Work order :: Every entry in the data below needs to be repeated exactly.

# # # # #

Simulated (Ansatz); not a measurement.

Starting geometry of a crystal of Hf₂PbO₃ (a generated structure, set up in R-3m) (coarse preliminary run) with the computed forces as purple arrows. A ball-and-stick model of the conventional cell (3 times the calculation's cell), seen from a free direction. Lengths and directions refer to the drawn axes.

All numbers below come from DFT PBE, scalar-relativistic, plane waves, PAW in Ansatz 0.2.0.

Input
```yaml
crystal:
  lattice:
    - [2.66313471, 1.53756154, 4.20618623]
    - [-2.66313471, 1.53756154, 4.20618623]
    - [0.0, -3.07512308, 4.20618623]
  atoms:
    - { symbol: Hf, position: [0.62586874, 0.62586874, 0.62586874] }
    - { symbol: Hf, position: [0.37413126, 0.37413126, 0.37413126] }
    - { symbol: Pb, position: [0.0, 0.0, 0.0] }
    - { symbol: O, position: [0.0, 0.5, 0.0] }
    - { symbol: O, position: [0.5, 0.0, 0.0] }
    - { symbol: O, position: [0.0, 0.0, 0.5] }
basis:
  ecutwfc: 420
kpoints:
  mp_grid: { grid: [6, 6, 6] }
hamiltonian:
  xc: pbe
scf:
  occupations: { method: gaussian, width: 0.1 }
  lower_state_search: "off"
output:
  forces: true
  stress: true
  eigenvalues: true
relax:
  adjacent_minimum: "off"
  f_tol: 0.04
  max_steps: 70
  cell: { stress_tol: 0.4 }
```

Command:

# # # # #

Expected answer ::
Simulated (Ansatz); not a measurement.

Starting geometry of a crystal of Hf₂PbO₃ (a generated structure, set up in R-3m) (coarse preliminary run) with the computed forces as purple arrows. A ball-and-stick model of the conventional cell (3 times the calculation's cell), seen from a free direction. Lengths and directions refer to the drawn axes.

All numbers below come from DFT PBE, scalar-relativistic, plane waves, PAW in Ansatz 0.2.0.

Input
```yaml
crystal:
  lattice:
    - [2.66313471, 1.53756154, 4.20618623]
    - [-2.66313471, 1.53756154, 4.20618623]
    - [0.0, -3.07512308, 4.20618623]
  atoms:
    - { symbol: Hf, position: [0.62586874, 0.62586874, 0.62586874] }
    - { symbol: Hf, position: [0.37413126, 0.37413126, 0.37413126] }
    - { symbol: Pb, position: [0.0, 0.0, 0.0] }
    - { symbol: O, position: [0.0, 0.5, 0.0] }
    - { symbol: O, position: [0.5, 0.0, 0.0] }
    - { symbol: O, position: [0.0, 0.0, 0.5] }
basis:
  ecutwfc: 420
kpoints:
  mp_grid: { grid: [6, 6, 6] }
hamiltonian:
  xc: pbe
scf:
  occupations: { method: gaussian, width: 0.1 }
  lower_state_search: "off"
output:
  forces: true
  stress: true
  eigenvalues: true
relax:
  adjacent_minimum: "off"
  f_tol: 0.04
  max_steps: 70
  cell: { stress_tol: 0.4 }
```

Command:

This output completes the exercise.